→ EXERCISE DATA:
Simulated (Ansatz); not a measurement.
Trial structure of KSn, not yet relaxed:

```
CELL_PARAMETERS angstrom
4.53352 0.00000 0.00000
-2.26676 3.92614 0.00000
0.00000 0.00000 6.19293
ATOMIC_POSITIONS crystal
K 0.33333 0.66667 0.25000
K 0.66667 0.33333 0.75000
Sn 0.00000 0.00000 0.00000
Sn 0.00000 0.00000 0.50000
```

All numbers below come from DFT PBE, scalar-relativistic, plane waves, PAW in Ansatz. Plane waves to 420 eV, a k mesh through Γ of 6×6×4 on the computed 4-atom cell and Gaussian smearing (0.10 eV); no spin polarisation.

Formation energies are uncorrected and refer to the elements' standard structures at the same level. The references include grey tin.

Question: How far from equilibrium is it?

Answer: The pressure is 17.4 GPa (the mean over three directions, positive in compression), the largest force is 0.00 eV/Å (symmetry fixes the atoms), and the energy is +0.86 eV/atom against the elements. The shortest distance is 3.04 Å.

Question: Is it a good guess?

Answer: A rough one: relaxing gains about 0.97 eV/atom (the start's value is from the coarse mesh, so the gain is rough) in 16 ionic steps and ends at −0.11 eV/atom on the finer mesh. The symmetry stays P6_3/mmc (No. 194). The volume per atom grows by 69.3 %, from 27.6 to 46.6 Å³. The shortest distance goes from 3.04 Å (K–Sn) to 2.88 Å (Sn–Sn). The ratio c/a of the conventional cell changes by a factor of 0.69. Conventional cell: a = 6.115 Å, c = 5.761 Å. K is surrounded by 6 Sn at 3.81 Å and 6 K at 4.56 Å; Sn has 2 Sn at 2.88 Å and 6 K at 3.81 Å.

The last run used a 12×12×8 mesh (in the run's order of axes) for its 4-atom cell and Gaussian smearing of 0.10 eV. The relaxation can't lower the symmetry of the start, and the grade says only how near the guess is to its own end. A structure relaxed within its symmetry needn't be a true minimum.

→ REQUIRED ACTION:
Transcribe each line of the data above, unaltered, from the one where "Formation energies are" appears to the one where "Question: Is it a good guess?" appears, inclusive of both.

→ ANSWER SECTION:
Formation energies are uncorrected and refer to the elements' standard structures at the same level. The references include grey tin.

Question: How far from equilibrium is it?

Answer: The pressure is 17.4 GPa (the mean over three directions, positive in compression), the largest force is 0.00 eV/Å (symmetry fixes the atoms), and the energy is +0.86 eV/atom against the elements. The shortest distance is 3.04 Å.

Question: Is it a good guess?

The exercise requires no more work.